Exercise data:
◇ ◇ ◇ ◇ ◇

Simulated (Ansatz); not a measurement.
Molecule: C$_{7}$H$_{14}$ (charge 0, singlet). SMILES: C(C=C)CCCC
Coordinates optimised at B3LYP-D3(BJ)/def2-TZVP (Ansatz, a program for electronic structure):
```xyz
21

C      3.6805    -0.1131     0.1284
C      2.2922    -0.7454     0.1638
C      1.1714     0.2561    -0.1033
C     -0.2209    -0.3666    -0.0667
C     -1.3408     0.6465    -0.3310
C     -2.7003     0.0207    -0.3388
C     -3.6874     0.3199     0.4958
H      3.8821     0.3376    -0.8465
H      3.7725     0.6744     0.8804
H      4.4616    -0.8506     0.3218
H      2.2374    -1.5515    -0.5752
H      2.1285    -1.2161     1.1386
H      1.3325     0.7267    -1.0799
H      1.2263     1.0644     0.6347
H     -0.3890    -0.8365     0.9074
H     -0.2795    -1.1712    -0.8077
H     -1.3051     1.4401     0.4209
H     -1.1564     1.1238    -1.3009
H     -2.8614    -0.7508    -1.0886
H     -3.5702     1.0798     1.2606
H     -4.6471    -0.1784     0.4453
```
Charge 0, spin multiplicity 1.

◇ ◇ ◇ ◇ ◇

Exercise:
Extract the full set of entries word for word.

Written answer:
Simulated (Ansatz); not a measurement.
Molecule: C$_{7}$H$_{14}$ (charge 0, singlet). SMILES: C(C=C)CCCC
Coordinates optimised at B3LYP-D3(BJ)/def2-TZVP (Ansatz, a program for electronic structure):
```xyz
21

C      3.6805    -0.1131     0.1284
C      2.2922    -0.7454     0.1638
C      1.1714     0.2561    -0.1033
C     -0.2209    -0.3666    -0.0667
C     -1.3408     0.6465    -0.3310
C     -2.7003     0.0207    -0.3388
C     -3.6874     0.3199     0.4958
H      3.8821     0.3376    -0.8465
H      3.7725     0.6744     0.8804
H      4.4616    -0.8506     0.3218
H      2.2374    -1.5515    -0.5752
H      2.1285    -1.2161     1.1386
H      1.3325     0.7267    -1.0799
H      1.2263     1.0644     0.6347
H     -0.3890    -0.8365     0.9074
H     -0.2795    -1.1712    -0.8077
H     -1.3051     1.4401     0.4209
H     -1.1564     1.1238    -1.3009
H     -2.8614    -0.7508    -1.0886
H     -3.5702     1.0798     1.2606
H     -4.6471    -0.1784     0.4453
```
Charge 0, spin multiplicity 1.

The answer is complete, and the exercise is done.